**Required action:** Give every line of the records exactly, please, from the first up to and including the one containing "The results are computed with Psi4 1.11.".

== Study material ==

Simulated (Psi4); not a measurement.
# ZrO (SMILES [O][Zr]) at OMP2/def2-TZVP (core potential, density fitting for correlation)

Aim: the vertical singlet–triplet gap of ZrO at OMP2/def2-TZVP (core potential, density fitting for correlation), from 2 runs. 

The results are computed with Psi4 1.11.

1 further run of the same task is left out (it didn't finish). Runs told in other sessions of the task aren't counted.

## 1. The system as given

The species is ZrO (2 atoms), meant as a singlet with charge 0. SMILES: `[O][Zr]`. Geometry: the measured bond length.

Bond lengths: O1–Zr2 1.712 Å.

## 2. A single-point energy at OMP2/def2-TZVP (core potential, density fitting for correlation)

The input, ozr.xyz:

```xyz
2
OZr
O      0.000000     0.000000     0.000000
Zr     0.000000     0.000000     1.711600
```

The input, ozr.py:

===

**Response box:**
Simulated (Psi4); not a measurement.
# ZrO (SMILES [O][Zr]) at OMP2/def2-TZVP (core potential, density fitting for correlation)

Aim: the vertical singlet–triplet gap of ZrO at OMP2/def2-TZVP (core potential, density fitting for correlation), from 2 runs. 

The results are computed with Psi4 1.11.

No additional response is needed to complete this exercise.